*** Opening Information ***
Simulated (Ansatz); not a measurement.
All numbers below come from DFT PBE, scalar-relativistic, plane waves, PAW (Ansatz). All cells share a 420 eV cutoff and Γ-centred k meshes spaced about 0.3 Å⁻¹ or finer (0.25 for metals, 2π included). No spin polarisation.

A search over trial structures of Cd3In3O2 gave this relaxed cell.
*** Closing Information ***

** Assigned task **
Please reproduce exactly the lines above, beginning with the first and ending with the line that contains "All numbers below", and include nothing outside that range.

** Task solution **
Simulated (Ansatz); not a measurement.
All numbers below come from DFT PBE, scalar-relativistic, plane waves, PAW (Ansatz). All cells share a 420 eV cutoff and Γ-centred k meshes spaced about 0.3 Å⁻¹ or finer (0.25 for metals, 2π included). No spin polarisation.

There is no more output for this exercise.